┏━━

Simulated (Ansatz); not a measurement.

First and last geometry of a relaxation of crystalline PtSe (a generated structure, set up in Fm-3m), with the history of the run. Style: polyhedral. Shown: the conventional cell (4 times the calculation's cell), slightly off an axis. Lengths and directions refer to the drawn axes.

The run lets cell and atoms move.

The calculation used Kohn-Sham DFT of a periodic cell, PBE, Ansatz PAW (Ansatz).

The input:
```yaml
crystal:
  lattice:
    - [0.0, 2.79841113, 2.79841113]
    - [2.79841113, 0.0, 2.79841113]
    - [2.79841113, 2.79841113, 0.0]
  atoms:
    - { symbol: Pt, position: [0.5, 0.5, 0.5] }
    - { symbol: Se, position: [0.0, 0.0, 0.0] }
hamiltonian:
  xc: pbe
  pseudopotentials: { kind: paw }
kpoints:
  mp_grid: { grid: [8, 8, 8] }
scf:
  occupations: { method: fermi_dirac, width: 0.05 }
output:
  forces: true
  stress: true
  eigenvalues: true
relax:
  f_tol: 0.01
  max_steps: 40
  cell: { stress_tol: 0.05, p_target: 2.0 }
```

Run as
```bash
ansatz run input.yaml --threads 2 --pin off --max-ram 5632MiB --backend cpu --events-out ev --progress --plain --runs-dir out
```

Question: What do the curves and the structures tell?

┗━━

Required action: From the first line of the data above to the line containing "The calculation used", repeat everything exactly and add nothing.

Reply:
Simulated (Ansatz); not a measurement.

First and last geometry of a relaxation of crystalline PtSe (a generated structure, set up in Fm-3m), with the history of the run. Style: polyhedral. Shown: the conventional cell (4 times the calculation's cell), slightly off an axis. Lengths and directions refer to the drawn axes.

The run lets cell and atoms move.

The calculation used Kohn-Sham DFT of a periodic cell, PBE, Ansatz PAW (Ansatz).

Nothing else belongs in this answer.